**Assigned task:**
Type out the records that follow, exactly as given.

**Data for analysis:**
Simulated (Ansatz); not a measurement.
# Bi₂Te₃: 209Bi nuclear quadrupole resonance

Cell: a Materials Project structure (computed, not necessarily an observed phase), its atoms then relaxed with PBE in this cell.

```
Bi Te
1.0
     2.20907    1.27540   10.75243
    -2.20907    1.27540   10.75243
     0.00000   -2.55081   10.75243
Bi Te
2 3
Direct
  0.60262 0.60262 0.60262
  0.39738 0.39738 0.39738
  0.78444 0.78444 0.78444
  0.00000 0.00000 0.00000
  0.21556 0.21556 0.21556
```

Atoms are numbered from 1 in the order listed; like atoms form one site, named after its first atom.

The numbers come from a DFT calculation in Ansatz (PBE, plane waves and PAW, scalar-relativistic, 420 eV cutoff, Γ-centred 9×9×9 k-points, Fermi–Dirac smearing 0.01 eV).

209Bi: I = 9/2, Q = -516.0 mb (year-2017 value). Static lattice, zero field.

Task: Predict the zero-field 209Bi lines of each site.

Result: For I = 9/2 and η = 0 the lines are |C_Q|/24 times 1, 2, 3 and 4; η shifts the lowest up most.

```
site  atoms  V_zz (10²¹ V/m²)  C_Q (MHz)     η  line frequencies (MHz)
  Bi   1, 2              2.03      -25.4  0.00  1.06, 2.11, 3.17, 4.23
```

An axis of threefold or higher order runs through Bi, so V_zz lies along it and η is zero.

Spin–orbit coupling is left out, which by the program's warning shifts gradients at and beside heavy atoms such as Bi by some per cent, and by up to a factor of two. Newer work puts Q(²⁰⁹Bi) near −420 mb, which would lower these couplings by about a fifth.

**Your solution:**
Simulated (Ansatz); not a measurement.
# Bi₂Te₃: 209Bi nuclear quadrupole resonance

Cell: a Materials Project structure (computed, not necessarily an observed phase), its atoms then relaxed with PBE in this cell.

```
Bi Te
1.0
     2.20907    1.27540   10.75243
    -2.20907    1.27540   10.75243
     0.00000   -2.55081   10.75243
Bi Te
2 3
Direct
  0.60262 0.60262 0.60262
  0.39738 0.39738 0.39738
  0.78444 0.78444 0.78444
  0.00000 0.00000 0.00000
  0.21556 0.21556 0.21556
```

Atoms are numbered from 1 in the order listed; like atoms form one site, named after its first atom.

The numbers come from a DFT calculation in Ansatz (PBE, plane waves and PAW, scalar-relativistic, 420 eV cutoff, Γ-centred 9×9×9 k-points, Fermi–Dirac smearing 0.01 eV).

209Bi: I = 9/2, Q = -516.0 mb (year-2017 value). Static lattice, zero field.

Task: Predict the zero-field 209Bi lines of each site.

Result: For I = 9/2 and η = 0 the lines are |C_Q|/24 times 1, 2, 3 and 4; η shifts the lowest up most.

```
site  atoms  V_zz (10²¹ V/m²)  C_Q (MHz)     η  line frequencies (MHz)
  Bi   1, 2              2.03      -25.4  0.00  1.06, 2.11, 3.17, 4.23
```

An axis of threefold or higher order runs through Bi, so V_zz lies along it and η is zero.

Spin–orbit coupling is left out, which by the program's warning shifts gradients at and beside heavy atoms such as Bi by some per cent, and by up to a factor of two. Newer work puts Q(²⁰⁹Bi) near −420 mb, which would lower these couplings by about a fifth.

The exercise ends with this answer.